▶ [TASK ITEM]: Are you able to retype all the records below exactly?

▶ [EXCERPTED DATA]:
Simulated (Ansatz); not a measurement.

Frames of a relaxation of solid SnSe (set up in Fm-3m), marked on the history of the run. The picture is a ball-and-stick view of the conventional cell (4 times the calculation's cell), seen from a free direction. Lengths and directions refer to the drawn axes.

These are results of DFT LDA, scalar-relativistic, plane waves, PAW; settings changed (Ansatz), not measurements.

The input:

▶ [WORKED SOLUTION]:
Simulated (Ansatz); not a measurement.

Frames of a relaxation of solid SnSe (set up in Fm-3m), marked on the history of the run. The picture is a ball-and-stick view of the conventional cell (4 times the calculation's cell), seen from a free direction. Lengths and directions refer to the drawn axes.

These are results of DFT LDA, scalar-relativistic, plane waves, PAW; settings changed (Ansatz), not measurements.

The input:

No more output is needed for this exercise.